Could you transcribe every entry exactly, leaving nothing out?

MATERIAL PROVIDED:
▶

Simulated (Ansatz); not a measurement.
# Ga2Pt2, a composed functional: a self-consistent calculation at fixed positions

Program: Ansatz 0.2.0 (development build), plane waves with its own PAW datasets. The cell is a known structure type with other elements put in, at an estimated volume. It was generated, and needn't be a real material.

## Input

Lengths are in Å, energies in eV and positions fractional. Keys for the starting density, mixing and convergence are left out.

◀

ANSWER SECTION:
Simulated (Ansatz); not a measurement.
# Ga2Pt2, a composed functional: a self-consistent calculation at fixed positions

Program: Ansatz 0.2.0 (development build), plane waves with its own PAW datasets. The cell is a known structure type with other elements put in, at an estimated volume. It was generated, and needn't be a real material.

## Input

Lengths are in Å, energies in eV and positions fractional. Keys for the starting density, mixing and convergence are left out.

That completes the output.